▸ **ACTION ITEM**
Each entry must appear in the answer exactly as given.

══════════════════════════════

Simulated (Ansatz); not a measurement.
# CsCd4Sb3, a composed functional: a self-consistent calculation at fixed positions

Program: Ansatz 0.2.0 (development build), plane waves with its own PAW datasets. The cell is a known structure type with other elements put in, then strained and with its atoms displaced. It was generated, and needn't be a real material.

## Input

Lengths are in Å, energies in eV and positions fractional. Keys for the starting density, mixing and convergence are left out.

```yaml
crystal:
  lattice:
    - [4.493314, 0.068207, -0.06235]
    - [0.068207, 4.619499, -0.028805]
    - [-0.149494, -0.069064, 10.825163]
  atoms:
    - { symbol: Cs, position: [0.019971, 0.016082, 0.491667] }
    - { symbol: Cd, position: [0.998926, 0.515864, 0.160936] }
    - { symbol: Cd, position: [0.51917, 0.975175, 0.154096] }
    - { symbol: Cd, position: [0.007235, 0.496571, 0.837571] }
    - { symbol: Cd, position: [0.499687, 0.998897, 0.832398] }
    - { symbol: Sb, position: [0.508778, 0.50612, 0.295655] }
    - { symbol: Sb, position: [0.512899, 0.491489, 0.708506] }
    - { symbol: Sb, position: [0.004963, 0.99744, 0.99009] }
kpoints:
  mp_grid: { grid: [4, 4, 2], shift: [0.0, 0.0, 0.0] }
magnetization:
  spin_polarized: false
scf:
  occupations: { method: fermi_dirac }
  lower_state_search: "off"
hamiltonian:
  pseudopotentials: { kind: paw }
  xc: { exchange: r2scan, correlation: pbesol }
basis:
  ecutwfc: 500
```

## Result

══════════════════════════════

▸ **TASK OUTPUT**
Simulated (Ansatz); not a measurement.
# CsCd4Sb3, a composed functional: a self-consistent calculation at fixed positions

Program: Ansatz 0.2.0 (development build), plane waves with its own PAW datasets. The cell is a known structure type with other elements put in, then strained and with its atoms displaced. It was generated, and needn't be a real material.

## Input

Lengths are in Å, energies in eV and positions fractional. Keys for the starting density, mixing and convergence are left out.

```yaml
crystal:
  lattice:
    - [4.493314, 0.068207, -0.06235]
    - [0.068207, 4.619499, -0.028805]
    - [-0.149494, -0.069064, 10.825163]
  atoms:
    - { symbol: Cs, position: [0.019971, 0.016082, 0.491667] }
    - { symbol: Cd, position: [0.998926, 0.515864, 0.160936] }
    - { symbol: Cd, position: [0.51917, 0.975175, 0.154096] }
    - { symbol: Cd, position: [0.007235, 0.496571, 0.837571] }
    - { symbol: Cd, position: [0.499687, 0.998897, 0.832398] }
    - { symbol: Sb, position: [0.508778, 0.50612, 0.295655] }
    - { symbol: Sb, position: [0.512899, 0.491489, 0.708506] }
    - { symbol: Sb, position: [0.004963, 0.99744, 0.99009] }
kpoints:
  mp_grid: { grid: [4, 4, 2], shift: [0.0, 0.0, 0.0] }
magnetization:
  spin_polarized: false
scf:
  occupations: { method: fermi_dirac }
  lower_state_search: "off"
hamiltonian:
  pseudopotentials: { kind: paw }
  xc: { exchange: r2scan, correlation: pbesol }
basis:
  ecutwfc: 500
```

## Result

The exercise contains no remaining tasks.